Start of Data section
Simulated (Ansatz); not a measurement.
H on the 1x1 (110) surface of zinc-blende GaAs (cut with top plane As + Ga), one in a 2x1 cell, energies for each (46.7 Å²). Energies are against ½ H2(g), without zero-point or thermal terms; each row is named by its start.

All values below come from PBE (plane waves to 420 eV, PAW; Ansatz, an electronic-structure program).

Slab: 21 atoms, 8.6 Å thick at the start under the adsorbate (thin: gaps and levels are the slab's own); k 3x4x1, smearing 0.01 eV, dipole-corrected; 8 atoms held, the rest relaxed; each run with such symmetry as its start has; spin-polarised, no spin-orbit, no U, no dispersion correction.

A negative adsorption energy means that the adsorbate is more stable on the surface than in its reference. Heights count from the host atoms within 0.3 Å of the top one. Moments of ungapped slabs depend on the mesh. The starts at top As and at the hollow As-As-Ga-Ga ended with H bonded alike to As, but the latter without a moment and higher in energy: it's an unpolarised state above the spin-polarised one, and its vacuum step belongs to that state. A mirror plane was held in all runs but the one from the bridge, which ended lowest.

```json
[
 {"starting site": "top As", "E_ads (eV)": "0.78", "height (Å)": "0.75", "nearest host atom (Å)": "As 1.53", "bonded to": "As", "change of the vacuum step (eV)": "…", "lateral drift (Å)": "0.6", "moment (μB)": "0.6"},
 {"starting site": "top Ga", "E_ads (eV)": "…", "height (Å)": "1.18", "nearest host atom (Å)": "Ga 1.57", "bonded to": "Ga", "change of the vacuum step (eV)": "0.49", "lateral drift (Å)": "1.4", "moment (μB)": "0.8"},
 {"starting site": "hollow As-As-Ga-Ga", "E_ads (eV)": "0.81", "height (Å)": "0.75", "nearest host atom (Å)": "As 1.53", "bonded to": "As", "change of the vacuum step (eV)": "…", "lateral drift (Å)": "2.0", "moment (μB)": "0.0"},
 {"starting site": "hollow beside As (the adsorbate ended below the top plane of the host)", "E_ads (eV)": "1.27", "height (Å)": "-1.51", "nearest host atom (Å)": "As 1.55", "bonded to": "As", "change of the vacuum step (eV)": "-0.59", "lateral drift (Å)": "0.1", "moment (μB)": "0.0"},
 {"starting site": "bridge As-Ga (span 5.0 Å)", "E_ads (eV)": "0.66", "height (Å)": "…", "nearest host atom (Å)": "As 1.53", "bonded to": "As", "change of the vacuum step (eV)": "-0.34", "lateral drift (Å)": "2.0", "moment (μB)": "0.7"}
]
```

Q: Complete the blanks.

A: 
End of Data section

Activity: Only the lines above from the one with "All values below" through the one with "Slab: 21 atoms, 8.6" should be duplicated, character for character.

Worked solution:
All values below come from PBE (plane waves to 420 eV, PAW; Ansatz, an electronic-structure program).

Slab: 21 atoms, 8.6 Å thick at the start under the adsorbate (thin: gaps and levels are the slab's own); k 3x4x1, smearing 0.01 eV, dipole-corrected; 8 atoms held, the rest relaxed; each run with such symmetry as its start has; spin-polarised, no spin-orbit, no U, no dispersion correction.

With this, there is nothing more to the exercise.